### SUPPLIED DATA
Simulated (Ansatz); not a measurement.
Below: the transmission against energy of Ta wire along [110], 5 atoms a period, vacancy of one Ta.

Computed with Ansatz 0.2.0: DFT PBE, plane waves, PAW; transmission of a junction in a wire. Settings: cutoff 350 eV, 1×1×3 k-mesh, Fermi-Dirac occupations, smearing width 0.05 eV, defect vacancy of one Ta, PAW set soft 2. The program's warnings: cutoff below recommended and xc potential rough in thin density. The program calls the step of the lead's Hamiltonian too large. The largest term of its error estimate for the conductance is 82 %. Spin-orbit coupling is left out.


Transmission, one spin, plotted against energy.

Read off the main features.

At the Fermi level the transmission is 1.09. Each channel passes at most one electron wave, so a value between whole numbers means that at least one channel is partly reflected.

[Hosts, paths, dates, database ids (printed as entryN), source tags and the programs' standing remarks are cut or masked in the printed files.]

### REQUIRED ACTION
Output the full set of entries exactly as they were given.

### EXERCISE ANSWER
Simulated (Ansatz); not a measurement.
Below: the transmission against energy of Ta wire along [110], 5 atoms a period, vacancy of one Ta.

Computed with Ansatz 0.2.0: DFT PBE, plane waves, PAW; transmission of a junction in a wire. Settings: cutoff 350 eV, 1×1×3 k-mesh, Fermi-Dirac occupations, smearing width 0.05 eV, defect vacancy of one Ta, PAW set soft 2. The program's warnings: cutoff below recommended and xc potential rough in thin density. The program calls the step of the lead's Hamiltonian too large. The largest term of its error estimate for the conductance is 82 %. Spin-orbit coupling is left out.


Transmission, one spin, plotted against energy.

Read off the main features.

At the Fermi level the transmission is 1.09. Each channel passes at most one electron wave, so a value between whole numbers means that at least one channel is partly reflected.

[Hosts, paths, dates, database ids (printed as entryN), source tags and the programs' standing remarks are cut or masked in the printed files.]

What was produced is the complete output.